- Opening Delimiter -
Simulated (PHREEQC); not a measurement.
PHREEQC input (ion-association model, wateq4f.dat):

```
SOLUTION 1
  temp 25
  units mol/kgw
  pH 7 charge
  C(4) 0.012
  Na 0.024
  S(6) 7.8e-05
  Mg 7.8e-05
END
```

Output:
- Closing Delimiter -

__Work request__
Every line above must be reproduced exactly as it stands.

__Answer area__
Simulated (PHREEQC); not a measurement.
PHREEQC input (ion-association model, wateq4f.dat):

```
SOLUTION 1
  temp 25
  units mol/kgw
  pH 7 charge
  C(4) 0.012
  Na 0.024
  S(6) 7.8e-05
  Mg 7.8e-05
END
```

Output:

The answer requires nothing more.